** Exercise **
Please restate the data exactly, from the first line to the last.

=== Section Start ===
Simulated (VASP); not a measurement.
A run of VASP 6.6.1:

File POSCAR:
=== Section End ===

** Answer space **
Simulated (VASP); not a measurement.
A run of VASP 6.6.1:

File POSCAR:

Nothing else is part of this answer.